◆ ◆ ◆ ◆
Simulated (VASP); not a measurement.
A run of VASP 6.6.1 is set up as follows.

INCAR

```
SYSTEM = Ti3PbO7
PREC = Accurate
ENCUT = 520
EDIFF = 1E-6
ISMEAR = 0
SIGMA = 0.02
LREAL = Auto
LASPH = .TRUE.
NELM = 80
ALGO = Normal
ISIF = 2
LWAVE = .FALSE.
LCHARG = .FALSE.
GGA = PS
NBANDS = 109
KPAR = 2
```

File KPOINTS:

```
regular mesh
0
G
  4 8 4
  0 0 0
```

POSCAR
◆ ◆ ◆ ◆

**Work instruction:** After reading the data, retype all of it exactly as it reads.

**Task response:**
Simulated (VASP); not a measurement.
A run of VASP 6.6.1 is set up as follows.

INCAR

```
SYSTEM = Ti3PbO7
PREC = Accurate
ENCUT = 520
EDIFF = 1E-6
ISMEAR = 0
SIGMA = 0.02
LREAL = Auto
LASPH = .TRUE.
NELM = 80
ALGO = Normal
ISIF = 2
LWAVE = .FALSE.
LCHARG = .FALSE.
GGA = PS
NBANDS = 109
KPAR = 2
```

File KPOINTS:

```
regular mesh
0
G
  4 8 4
  0 0 0
```

POSCAR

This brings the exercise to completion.